WORK ORDER
In the entries below, find the line with "Electronic reaction energy" and the line with "and temperature add?**". Reproduce those two lines and every line between them exactly, and nothing more.

EXTRACTED INFORMATION
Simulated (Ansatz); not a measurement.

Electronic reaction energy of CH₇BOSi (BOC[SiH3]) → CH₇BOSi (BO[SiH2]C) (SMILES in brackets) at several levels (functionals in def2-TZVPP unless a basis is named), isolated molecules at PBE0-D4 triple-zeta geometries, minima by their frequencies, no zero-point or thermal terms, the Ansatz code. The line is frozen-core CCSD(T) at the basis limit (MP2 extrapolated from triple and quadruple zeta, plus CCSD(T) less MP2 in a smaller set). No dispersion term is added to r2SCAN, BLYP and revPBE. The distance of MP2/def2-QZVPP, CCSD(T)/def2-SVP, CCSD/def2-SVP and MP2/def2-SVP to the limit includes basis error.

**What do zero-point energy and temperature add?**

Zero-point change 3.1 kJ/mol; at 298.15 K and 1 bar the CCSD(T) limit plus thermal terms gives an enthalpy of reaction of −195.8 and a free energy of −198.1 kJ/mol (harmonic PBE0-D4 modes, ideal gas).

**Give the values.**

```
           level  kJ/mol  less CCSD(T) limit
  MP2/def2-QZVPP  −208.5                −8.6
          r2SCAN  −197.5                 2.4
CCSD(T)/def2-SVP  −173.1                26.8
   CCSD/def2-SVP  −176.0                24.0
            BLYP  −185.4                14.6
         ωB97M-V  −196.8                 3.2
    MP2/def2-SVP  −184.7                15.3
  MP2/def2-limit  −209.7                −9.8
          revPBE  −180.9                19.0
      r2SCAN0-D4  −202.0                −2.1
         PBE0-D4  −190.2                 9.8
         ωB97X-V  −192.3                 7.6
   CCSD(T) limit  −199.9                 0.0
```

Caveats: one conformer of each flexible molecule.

RESPONSE
Electronic reaction energy of CH₇BOSi (BOC[SiH3]) → CH₇BOSi (BO[SiH2]C) (SMILES in brackets) at several levels (functionals in def2-TZVPP unless a basis is named), isolated molecules at PBE0-D4 triple-zeta geometries, minima by their frequencies, no zero-point or thermal terms, the Ansatz code. The line is frozen-core CCSD(T) at the basis limit (MP2 extrapolated from triple and quadruple zeta, plus CCSD(T) less MP2 in a smaller set). No dispersion term is added to r2SCAN, BLYP and revPBE. The distance of MP2/def2-QZVPP, CCSD(T)/def2-SVP, CCSD/def2-SVP and MP2/def2-SVP to the limit includes basis error.

**What do zero-point energy and temperature add?**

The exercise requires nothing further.